LISTED ENTRIES:
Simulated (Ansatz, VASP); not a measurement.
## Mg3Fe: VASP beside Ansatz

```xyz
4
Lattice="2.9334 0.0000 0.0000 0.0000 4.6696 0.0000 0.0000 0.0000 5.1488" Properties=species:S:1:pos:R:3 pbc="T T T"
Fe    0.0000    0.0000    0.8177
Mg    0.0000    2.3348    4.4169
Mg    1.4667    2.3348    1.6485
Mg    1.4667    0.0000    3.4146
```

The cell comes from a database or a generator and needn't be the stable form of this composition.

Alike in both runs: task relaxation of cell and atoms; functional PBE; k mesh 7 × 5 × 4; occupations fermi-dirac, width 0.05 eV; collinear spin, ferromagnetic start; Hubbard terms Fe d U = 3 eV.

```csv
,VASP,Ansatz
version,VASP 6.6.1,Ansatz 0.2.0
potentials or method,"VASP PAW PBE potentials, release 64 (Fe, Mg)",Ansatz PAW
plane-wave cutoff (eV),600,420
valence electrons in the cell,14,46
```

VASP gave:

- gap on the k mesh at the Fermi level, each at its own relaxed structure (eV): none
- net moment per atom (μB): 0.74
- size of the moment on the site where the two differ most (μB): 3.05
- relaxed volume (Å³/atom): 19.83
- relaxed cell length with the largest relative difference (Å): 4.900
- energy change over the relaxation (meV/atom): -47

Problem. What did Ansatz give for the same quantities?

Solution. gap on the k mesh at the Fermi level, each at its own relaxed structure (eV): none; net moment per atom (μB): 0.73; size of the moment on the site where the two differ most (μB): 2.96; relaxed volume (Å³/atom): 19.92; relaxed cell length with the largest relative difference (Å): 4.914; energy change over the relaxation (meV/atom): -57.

WORK TASK: Provide a faithful, complete copy of the entries above.

RESULT:
Simulated (Ansatz, VASP); not a measurement.
## Mg3Fe: VASP beside Ansatz

```xyz
4
Lattice="2.9334 0.0000 0.0000 0.0000 4.6696 0.0000 0.0000 0.0000 5.1488" Properties=species:S:1:pos:R:3 pbc="T T T"
Fe    0.0000    0.0000    0.8177
Mg    0.0000    2.3348    4.4169
Mg    1.4667    2.3348    1.6485
Mg    1.4667    0.0000    3.4146
```

The cell comes from a database or a generator and needn't be the stable form of this composition.

Alike in both runs: task relaxation of cell and atoms; functional PBE; k mesh 7 × 5 × 4; occupations fermi-dirac, width 0.05 eV; collinear spin, ferromagnetic start; Hubbard terms Fe d U = 3 eV.

```csv
,VASP,Ansatz
version,VASP 6.6.1,Ansatz 0.2.0
potentials or method,"VASP PAW PBE potentials, release 64 (Fe, Mg)",Ansatz PAW
plane-wave cutoff (eV),600,420
valence electrons in the cell,14,46
```

VASP gave:

- gap on the k mesh at the Fermi level, each at its own relaxed structure (eV): none
- net moment per atom (μB): 0.74
- size of the moment on the site where the two differ most (μB): 3.05
- relaxed volume (Å³/atom): 19.83
- relaxed cell length with the largest relative difference (Å): 4.900
- energy change over the relaxation (meV/atom): -47

Problem. What did Ansatz give for the same quantities?

Solution. gap on the k mesh at the Fermi level, each at its own relaxed structure (eV): none; net moment per atom (μB): 0.73; size of the moment on the site where the two differ most (μB): 2.96; relaxed volume (Å³/atom): 19.92; relaxed cell length with the largest relative difference (Å): 4.914; energy change over the relaxation (meV/atom): -57.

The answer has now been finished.